Data shown: Begin

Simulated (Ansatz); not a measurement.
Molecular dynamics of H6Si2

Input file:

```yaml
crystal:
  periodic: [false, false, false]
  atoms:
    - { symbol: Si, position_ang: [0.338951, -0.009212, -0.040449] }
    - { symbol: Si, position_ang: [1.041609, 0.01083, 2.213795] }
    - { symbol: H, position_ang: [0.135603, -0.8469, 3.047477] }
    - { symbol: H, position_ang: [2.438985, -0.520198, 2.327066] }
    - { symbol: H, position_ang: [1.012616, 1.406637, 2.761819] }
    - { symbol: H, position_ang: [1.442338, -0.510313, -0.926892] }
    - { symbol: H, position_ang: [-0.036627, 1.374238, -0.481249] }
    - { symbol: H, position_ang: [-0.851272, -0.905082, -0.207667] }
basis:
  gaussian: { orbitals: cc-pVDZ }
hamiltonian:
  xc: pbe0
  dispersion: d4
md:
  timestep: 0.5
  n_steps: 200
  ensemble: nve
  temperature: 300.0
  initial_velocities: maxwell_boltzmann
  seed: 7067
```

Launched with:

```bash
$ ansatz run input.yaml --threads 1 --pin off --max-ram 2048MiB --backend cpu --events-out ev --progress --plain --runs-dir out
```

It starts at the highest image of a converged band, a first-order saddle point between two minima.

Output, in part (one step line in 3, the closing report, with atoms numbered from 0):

Data shown: End

From the first line to the last, transcribe the data exactly.

▶ **Answer space**:
Simulated (Ansatz); not a measurement.
Molecular dynamics of H6Si2

Input file:

```yaml
crystal:
  periodic: [false, false, false]
  atoms:
    - { symbol: Si, position_ang: [0.338951, -0.009212, -0.040449] }
    - { symbol: Si, position_ang: [1.041609, 0.01083, 2.213795] }
    - { symbol: H, position_ang: [0.135603, -0.8469, 3.047477] }
    - { symbol: H, position_ang: [2.438985, -0.520198, 2.327066] }
    - { symbol: H, position_ang: [1.012616, 1.406637, 2.761819] }
    - { symbol: H, position_ang: [1.442338, -0.510313, -0.926892] }
    - { symbol: H, position_ang: [-0.036627, 1.374238, -0.481249] }
    - { symbol: H, position_ang: [-0.851272, -0.905082, -0.207667] }
basis:
  gaussian: { orbitals: cc-pVDZ }
hamiltonian:
  xc: pbe0
  dispersion: d4
md:
  timestep: 0.5
  n_steps: 200
  ensemble: nve
  temperature: 300.0
  initial_velocities: maxwell_boltzmann
  seed: 7067
```

Launched with:

```bash
$ ansatz run input.yaml --threads 1 --pin off --max-ram 2048MiB --backend cpu --events-out ev --progress --plain --runs-dir out
```

It starts at the highest image of a converged band, a first-order saddle point between two minima.

Output, in part (one step line in 3, the closing report, with atoms numbered from 0):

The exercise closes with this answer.